----- EXTRACTED MATERIAL
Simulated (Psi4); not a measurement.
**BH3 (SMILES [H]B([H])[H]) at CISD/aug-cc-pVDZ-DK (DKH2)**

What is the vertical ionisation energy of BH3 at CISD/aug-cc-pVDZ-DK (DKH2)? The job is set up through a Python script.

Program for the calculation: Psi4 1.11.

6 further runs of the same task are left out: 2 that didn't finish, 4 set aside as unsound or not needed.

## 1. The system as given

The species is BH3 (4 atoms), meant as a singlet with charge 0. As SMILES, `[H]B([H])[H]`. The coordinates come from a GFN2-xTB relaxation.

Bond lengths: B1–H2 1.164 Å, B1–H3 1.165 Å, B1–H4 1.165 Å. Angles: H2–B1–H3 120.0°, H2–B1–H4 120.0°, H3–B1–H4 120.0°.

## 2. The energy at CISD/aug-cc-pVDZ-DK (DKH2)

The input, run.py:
----------

» **TASK ITEM**:
All that belongs in the answer is the lines from the start of the entries above through the line containing "## 1. The system as given", each given exactly.

» **EXERCISE SOLUTION**:
Simulated (Psi4); not a measurement.
**BH3 (SMILES [H]B([H])[H]) at CISD/aug-cc-pVDZ-DK (DKH2)**

What is the vertical ionisation energy of BH3 at CISD/aug-cc-pVDZ-DK (DKH2)? The job is set up through a Python script.

Program for the calculation: Psi4 1.11.

6 further runs of the same task are left out: 2 that didn't finish, 4 set aside as unsound or not needed.

## 1. The system as given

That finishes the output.